• [The data]:
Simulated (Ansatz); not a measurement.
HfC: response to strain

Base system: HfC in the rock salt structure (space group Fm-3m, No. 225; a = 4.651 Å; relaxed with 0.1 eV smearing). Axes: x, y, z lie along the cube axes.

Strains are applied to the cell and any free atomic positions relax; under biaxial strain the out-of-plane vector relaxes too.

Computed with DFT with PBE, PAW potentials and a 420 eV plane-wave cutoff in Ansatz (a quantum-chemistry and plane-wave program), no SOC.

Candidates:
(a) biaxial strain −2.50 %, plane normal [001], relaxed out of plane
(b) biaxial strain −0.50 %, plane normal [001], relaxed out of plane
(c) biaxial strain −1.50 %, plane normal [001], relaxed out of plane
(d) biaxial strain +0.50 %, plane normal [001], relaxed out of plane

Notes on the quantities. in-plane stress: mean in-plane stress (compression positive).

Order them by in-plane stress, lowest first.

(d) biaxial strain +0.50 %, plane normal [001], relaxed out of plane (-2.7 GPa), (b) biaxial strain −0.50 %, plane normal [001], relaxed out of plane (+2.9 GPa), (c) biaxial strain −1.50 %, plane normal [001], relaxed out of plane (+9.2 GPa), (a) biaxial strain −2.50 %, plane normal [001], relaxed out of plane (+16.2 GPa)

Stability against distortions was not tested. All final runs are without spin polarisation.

• [Action item]: Reproduce verbatim the range of lines that opens the records and closes with the line containing "Strains are applied". Omit everything after it.

• [Exercise output]:
Simulated (Ansatz); not a measurement.
HfC: response to strain

Base system: HfC in the rock salt structure (space group Fm-3m, No. 225; a = 4.651 Å; relaxed with 0.1 eV smearing). Axes: x, y, z lie along the cube axes.

Strains are applied to the cell and any free atomic positions relax; under biaxial strain the out-of-plane vector relaxes too.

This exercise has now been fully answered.